» Exercise:
The records below should be written out again, exactly.

» Supplied material:
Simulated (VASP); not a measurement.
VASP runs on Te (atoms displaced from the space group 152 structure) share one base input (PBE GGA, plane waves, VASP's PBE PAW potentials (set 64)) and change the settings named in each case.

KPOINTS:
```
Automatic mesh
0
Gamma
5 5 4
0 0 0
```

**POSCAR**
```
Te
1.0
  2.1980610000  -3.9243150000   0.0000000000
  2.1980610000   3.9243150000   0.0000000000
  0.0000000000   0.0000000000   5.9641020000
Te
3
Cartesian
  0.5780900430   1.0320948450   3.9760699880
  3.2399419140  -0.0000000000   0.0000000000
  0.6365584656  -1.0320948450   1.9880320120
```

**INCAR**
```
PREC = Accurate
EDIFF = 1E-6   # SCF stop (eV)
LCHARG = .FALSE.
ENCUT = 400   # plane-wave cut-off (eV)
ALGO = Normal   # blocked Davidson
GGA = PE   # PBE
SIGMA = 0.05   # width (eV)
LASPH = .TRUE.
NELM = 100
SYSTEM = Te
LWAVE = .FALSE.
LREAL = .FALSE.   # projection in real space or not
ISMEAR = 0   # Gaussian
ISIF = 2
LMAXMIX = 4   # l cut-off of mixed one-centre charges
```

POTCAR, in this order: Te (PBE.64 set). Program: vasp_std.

» Written response:
Simulated (VASP); not a measurement.
VASP runs on Te (atoms displaced from the space group 152 structure) share one base input (PBE GGA, plane waves, VASP's PBE PAW potentials (set 64)) and change the settings named in each case.

KPOINTS:
```
Automatic mesh
0
Gamma
5 5 4
0 0 0
```

**POSCAR**
```
Te
1.0
  2.1980610000  -3.9243150000   0.0000000000
  2.1980610000   3.9243150000   0.0000000000
  0.0000000000   0.0000000000   5.9641020000
Te
3
Cartesian
  0.5780900430   1.0320948450   3.9760699880
  3.2399419140  -0.0000000000   0.0000000000
  0.6365584656  -1.0320948450   1.9880320120
```

**INCAR**
```
PREC = Accurate
EDIFF = 1E-6   # SCF stop (eV)
LCHARG = .FALSE.
ENCUT = 400   # plane-wave cut-off (eV)
ALGO = Normal   # blocked Davidson
GGA = PE   # PBE
SIGMA = 0.05   # width (eV)
LASPH = .TRUE.
NELM = 100
SYSTEM = Te
LWAVE = .FALSE.
LREAL = .FALSE.   # projection in real space or not
ISMEAR = 0   # Gaussian
ISIF = 2
LMAXMIX = 4   # l cut-off of mixed one-centre charges
```

POTCAR, in this order: Te (PBE.64 set). Program: vasp_std.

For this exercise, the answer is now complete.